ACTIVITY: Would you reproduce, without any alteration, the lines from the opening line of the entries through the line that has "## 4. Final relaxation" in it?

ENTRIES SHOWN:
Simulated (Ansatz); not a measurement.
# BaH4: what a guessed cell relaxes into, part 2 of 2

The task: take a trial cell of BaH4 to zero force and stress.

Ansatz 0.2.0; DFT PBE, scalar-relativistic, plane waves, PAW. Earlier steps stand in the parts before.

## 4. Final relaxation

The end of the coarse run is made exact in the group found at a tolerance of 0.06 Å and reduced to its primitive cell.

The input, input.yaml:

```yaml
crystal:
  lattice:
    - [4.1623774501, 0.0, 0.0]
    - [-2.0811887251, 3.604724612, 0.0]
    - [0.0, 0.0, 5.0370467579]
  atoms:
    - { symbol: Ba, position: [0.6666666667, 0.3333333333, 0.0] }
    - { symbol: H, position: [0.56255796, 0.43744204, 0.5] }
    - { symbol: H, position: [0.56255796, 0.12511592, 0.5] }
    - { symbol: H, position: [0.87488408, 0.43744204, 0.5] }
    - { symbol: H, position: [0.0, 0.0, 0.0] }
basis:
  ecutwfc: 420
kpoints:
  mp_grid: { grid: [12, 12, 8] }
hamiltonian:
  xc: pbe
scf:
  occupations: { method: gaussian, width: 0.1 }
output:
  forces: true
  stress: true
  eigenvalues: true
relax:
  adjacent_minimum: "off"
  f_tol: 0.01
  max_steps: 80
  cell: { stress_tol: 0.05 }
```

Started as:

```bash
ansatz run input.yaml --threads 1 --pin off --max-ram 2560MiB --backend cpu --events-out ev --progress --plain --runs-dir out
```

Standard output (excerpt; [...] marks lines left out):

RESPONSE BOX:
Simulated (Ansatz); not a measurement.
# BaH4: what a guessed cell relaxes into, part 2 of 2

The task: take a trial cell of BaH4 to zero force and stress.

Ansatz 0.2.0; DFT PBE, scalar-relativistic, plane waves, PAW. Earlier steps stand in the parts before.

## 4. Final relaxation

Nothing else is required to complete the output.